Set down each line of the data below exactly.

• [Data to examine]
------------------------
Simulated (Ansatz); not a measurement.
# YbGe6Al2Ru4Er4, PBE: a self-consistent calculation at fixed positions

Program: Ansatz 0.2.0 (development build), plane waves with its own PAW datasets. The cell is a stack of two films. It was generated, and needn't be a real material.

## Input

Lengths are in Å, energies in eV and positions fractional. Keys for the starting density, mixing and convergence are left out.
------------------------

• [Answer area]
Simulated (Ansatz); not a measurement.
# YbGe6Al2Ru4Er4, PBE: a self-consistent calculation at fixed positions

Program: Ansatz 0.2.0 (development build), plane waves with its own PAW datasets. The cell is a stack of two films. It was generated, and needn't be a real material.

## Input

Lengths are in Å, energies in eV and positions fractional. Keys for the starting density, mixing and convergence are left out.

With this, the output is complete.